§ **Excerpted data**:
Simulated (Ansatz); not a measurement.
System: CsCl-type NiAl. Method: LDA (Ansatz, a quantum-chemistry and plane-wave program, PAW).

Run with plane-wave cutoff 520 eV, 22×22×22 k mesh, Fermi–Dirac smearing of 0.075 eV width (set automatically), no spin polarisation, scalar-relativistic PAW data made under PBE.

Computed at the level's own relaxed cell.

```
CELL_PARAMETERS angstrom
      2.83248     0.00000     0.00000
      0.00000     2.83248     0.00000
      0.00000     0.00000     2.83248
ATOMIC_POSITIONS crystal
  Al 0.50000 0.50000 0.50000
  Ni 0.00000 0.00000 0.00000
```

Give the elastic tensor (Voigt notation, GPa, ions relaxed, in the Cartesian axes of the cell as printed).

§ **Work order**: Give back all of the data exactly, with every line intact.

§ **Problem solution**:
Simulated (Ansatz); not a measurement.
System: CsCl-type NiAl. Method: LDA (Ansatz, a quantum-chemistry and plane-wave program, PAW).

Run with plane-wave cutoff 520 eV, 22×22×22 k mesh, Fermi–Dirac smearing of 0.075 eV width (set automatically), no spin polarisation, scalar-relativistic PAW data made under PBE.

Computed at the level's own relaxed cell.

```
CELL_PARAMETERS angstrom
      2.83248     0.00000     0.00000
      0.00000     2.83248     0.00000
      0.00000     0.00000     2.83248
ATOMIC_POSITIONS crystal
  Al 0.50000 0.50000 0.50000
  Ni 0.00000 0.00000 0.00000
```

Give the elastic tensor (Voigt notation, GPa, ions relaxed, in the Cartesian axes of the cell as printed).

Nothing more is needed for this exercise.